» **Records supplied**:
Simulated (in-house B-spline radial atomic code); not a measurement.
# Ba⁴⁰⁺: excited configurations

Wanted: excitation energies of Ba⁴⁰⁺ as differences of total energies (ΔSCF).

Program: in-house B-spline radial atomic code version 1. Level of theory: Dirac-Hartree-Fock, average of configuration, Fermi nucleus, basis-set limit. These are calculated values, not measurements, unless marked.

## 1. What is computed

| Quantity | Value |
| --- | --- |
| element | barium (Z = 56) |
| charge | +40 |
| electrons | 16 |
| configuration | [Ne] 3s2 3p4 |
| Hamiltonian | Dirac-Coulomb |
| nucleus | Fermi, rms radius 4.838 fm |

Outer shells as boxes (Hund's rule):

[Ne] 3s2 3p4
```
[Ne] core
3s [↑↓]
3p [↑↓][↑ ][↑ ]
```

» **Task item**:
Copy exactly the lines above, starting at the opening line and finishing at the line in which "radius 4.838 fm |" occurs.

» **Answer area**:
Simulated (in-house B-spline radial atomic code); not a measurement.
# Ba⁴⁰⁺: excited configurations

Wanted: excitation energies of Ba⁴⁰⁺ as differences of total energies (ΔSCF).

Program: in-house B-spline radial atomic code version 1. Level of theory: Dirac-Hartree-Fock, average of configuration, Fermi nucleus, basis-set limit. These are calculated values, not measurements, unless marked.

## 1. What is computed

| Quantity | Value |
| --- | --- |
| element | barium (Z = 56) |
| charge | +40 |
| electrons | 16 |
| configuration | [Ne] 3s2 3p4 |
| Hamiltonian | Dirac-Coulomb |
| nucleus | Fermi, rms radius 4.838 fm |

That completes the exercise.